Dataset content ->
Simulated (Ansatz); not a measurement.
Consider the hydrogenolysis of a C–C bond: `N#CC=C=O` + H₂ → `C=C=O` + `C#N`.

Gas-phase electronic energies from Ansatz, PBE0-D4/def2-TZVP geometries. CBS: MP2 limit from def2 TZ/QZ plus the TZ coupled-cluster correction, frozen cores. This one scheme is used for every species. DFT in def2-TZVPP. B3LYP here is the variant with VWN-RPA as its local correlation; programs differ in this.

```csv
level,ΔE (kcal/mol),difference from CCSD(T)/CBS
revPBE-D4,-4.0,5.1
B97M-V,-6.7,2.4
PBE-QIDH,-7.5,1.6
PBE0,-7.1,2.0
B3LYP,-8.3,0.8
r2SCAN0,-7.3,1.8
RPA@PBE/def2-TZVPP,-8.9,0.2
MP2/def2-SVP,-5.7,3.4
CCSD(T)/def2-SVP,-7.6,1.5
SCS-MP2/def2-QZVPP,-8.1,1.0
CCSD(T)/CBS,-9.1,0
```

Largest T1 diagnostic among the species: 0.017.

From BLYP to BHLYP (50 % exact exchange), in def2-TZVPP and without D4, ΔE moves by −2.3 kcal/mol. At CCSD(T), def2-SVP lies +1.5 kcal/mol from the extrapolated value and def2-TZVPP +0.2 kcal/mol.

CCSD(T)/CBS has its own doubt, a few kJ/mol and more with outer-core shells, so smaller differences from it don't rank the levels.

Requirement -> Extract every record. Keep wording exact.

Response area ->
Simulated (Ansatz); not a measurement.
Consider the hydrogenolysis of a C–C bond: `N#CC=C=O` + H₂ → `C=C=O` + `C#N`.

Gas-phase electronic energies from Ansatz, PBE0-D4/def2-TZVP geometries. CBS: MP2 limit from def2 TZ/QZ plus the TZ coupled-cluster correction, frozen cores. This one scheme is used for every species. DFT in def2-TZVPP. B3LYP here is the variant with VWN-RPA as its local correlation; programs differ in this.

```csv
level,ΔE (kcal/mol),difference from CCSD(T)/CBS
revPBE-D4,-4.0,5.1
B97M-V,-6.7,2.4
PBE-QIDH,-7.5,1.6
PBE0,-7.1,2.0
B3LYP,-8.3,0.8
r2SCAN0,-7.3,1.8
RPA@PBE/def2-TZVPP,-8.9,0.2
MP2/def2-SVP,-5.7,3.4
CCSD(T)/def2-SVP,-7.6,1.5
SCS-MP2/def2-QZVPP,-8.1,1.0
CCSD(T)/CBS,-9.1,0
```

Largest T1 diagnostic among the species: 0.017.

From BLYP to BHLYP (50 % exact exchange), in def2-TZVPP and without D4, ΔE moves by −2.3 kcal/mol. At CCSD(T), def2-SVP lies +1.5 kcal/mol from the extrapolated value and def2-TZVPP +0.2 kcal/mol.

CCSD(T)/CBS has its own doubt, a few kJ/mol and more with outer-core shells, so smaller differences from it don't rank the levels.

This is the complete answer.